Assignment -> Beginning at the top of the listing, repeat each line exactly until the line with "A script is" has been repeated too.

Recorded information ->
────────────────────────────────────────

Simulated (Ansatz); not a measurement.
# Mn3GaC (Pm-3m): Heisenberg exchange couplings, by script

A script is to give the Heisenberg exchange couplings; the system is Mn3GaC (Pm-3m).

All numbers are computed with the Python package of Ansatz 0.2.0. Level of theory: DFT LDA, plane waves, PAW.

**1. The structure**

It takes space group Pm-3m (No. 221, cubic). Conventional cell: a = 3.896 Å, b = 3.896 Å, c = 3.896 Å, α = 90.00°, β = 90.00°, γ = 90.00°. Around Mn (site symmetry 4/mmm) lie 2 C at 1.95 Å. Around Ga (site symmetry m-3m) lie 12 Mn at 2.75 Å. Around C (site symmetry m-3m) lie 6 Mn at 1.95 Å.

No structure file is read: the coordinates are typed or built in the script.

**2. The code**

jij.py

────────────────────────────────────────

Exercise response ->
Simulated (Ansatz); not a measurement.
# Mn3GaC (Pm-3m): Heisenberg exchange couplings, by script

A script is to give the Heisenberg exchange couplings; the system is Mn3GaC (Pm-3m).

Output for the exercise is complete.